◆ RECORD SET ◆
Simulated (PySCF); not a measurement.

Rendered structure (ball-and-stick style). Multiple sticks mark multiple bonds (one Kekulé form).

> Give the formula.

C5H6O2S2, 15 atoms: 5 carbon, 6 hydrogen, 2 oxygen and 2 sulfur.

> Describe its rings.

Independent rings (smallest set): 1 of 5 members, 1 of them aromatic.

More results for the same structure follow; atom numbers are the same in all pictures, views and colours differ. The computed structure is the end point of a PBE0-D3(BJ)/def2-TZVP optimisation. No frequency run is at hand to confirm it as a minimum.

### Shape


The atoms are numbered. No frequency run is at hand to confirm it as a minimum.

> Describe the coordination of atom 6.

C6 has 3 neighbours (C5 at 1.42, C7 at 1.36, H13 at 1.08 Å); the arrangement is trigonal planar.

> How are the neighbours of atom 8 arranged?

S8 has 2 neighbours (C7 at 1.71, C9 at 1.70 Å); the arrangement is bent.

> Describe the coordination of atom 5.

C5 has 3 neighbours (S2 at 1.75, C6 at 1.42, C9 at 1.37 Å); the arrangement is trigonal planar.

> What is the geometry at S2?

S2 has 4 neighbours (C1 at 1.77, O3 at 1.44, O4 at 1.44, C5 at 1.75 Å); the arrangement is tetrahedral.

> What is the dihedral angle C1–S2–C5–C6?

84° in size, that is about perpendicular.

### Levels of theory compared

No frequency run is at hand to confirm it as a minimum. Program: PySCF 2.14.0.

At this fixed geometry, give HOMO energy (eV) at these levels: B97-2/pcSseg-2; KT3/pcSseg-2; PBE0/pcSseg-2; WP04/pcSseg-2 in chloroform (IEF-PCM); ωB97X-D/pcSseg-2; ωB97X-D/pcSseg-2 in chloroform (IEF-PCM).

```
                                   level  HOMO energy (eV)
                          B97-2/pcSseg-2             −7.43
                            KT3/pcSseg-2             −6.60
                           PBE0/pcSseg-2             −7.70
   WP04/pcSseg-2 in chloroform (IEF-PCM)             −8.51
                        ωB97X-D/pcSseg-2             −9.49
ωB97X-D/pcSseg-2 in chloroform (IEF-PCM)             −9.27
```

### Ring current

◆ WORK ITEM ◆
From the very first line of the records down to the line with "Independent rings (smallest", please write out each line exactly, including both ends and no other lines.

◆ WRITTEN RESPONSE ◆
Simulated (PySCF); not a measurement.

Rendered structure (ball-and-stick style). Multiple sticks mark multiple bonds (one Kekulé form).

> Give the formula.

C5H6O2S2, 15 atoms: 5 carbon, 6 hydrogen, 2 oxygen and 2 sulfur.

> Describe its rings.

Independent rings (smallest set): 1 of 5 members, 1 of them aromatic.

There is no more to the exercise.